→ **Extracted data**
────────
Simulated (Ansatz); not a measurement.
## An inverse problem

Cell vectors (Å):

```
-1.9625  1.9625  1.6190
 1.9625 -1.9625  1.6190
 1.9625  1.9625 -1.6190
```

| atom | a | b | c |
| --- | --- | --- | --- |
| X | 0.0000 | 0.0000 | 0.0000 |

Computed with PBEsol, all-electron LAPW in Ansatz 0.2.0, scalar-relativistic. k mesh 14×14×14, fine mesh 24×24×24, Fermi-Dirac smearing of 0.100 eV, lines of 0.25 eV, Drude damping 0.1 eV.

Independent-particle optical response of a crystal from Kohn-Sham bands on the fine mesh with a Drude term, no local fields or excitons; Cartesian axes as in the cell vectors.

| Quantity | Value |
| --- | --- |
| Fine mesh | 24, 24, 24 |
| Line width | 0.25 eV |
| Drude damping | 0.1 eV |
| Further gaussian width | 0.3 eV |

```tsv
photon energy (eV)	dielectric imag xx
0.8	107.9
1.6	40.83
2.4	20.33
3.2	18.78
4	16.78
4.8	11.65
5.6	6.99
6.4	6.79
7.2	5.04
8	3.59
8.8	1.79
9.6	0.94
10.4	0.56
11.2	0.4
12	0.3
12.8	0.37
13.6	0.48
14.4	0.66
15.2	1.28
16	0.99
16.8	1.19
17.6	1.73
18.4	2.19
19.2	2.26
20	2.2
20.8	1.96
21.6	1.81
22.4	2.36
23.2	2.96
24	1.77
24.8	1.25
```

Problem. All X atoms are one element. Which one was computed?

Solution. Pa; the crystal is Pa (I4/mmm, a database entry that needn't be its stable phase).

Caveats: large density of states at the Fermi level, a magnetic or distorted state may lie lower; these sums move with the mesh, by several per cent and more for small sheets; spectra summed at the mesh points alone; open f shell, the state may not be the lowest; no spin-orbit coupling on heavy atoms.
────────

→ **Brief**
Reproduce exactly, please, only the lines from the start of the data above to the line that contains "Computed with PBEsol, all-electron", with both ends kept.

→ **Exercise output**
Simulated (Ansatz); not a measurement.
## An inverse problem

Cell vectors (Å):

```
-1.9625  1.9625  1.6190
 1.9625 -1.9625  1.6190
 1.9625  1.9625 -1.6190
```

| atom | a | b | c |
| --- | --- | --- | --- |
| X | 0.0000 | 0.0000 | 0.0000 |

Computed with PBEsol, all-electron LAPW in Ansatz 0.2.0, scalar-relativistic. k mesh 14×14×14, fine mesh 24×24×24, Fermi-Dirac smearing of 0.100 eV, lines of 0.25 eV, Drude damping 0.1 eV.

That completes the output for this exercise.